> _Dataset_:
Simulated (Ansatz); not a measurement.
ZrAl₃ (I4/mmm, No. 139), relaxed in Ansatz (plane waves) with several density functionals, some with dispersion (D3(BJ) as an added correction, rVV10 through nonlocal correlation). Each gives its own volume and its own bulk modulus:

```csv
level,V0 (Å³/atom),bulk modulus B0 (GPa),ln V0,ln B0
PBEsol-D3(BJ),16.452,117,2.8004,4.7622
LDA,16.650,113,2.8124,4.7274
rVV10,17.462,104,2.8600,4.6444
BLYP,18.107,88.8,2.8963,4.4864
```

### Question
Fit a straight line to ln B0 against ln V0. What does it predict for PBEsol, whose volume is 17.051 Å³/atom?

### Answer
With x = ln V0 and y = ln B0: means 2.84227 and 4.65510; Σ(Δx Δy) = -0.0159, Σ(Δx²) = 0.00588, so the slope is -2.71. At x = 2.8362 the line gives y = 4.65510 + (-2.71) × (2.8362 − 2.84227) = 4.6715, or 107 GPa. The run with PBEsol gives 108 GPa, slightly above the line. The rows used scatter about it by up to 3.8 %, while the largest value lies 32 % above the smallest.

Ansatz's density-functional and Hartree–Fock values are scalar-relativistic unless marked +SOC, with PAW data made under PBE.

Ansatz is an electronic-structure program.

> _Work order_: In the listing above, find the line with "ZrAl₃ (I4/mmm, No." and the line with "### Question"; set down exactly those two lines and every line between them, nothing more.

> _Answer space_:
ZrAl₃ (I4/mmm, No. 139), relaxed in Ansatz (plane waves) with several density functionals, some with dispersion (D3(BJ) as an added correction, rVV10 through nonlocal correlation). Each gives its own volume and its own bulk modulus:

```csv
level,V0 (Å³/atom),bulk modulus B0 (GPa),ln V0,ln B0
PBEsol-D3(BJ),16.452,117,2.8004,4.7622
LDA,16.650,113,2.8124,4.7274
rVV10,17.462,104,2.8600,4.6444
BLYP,18.107,88.8,2.8963,4.4864
```

### Question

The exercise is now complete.